Given entries Block Start

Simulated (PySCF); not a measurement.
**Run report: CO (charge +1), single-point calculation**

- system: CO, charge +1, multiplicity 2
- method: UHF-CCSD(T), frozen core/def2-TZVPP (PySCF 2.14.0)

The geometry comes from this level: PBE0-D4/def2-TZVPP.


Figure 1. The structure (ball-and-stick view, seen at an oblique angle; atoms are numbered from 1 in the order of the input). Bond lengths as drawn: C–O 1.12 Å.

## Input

Given entries Block End

● **Task item**
Only an exact copy of the lines from the beginning of the listing through the line with "Figure 1. The", both included, belongs in the answer.

● **Written solution**
Simulated (PySCF); not a measurement.
**Run report: CO (charge +1), single-point calculation**

- system: CO, charge +1, multiplicity 2
- method: UHF-CCSD(T), frozen core/def2-TZVPP (PySCF 2.14.0)

The geometry comes from this level: PBE0-D4/def2-TZVPP.


Figure 1. The structure (ball-and-stick view, seen at an oblique angle; atoms are numbered from 1 in the order of the input). Bond lengths as drawn: C–O 1.12 Å.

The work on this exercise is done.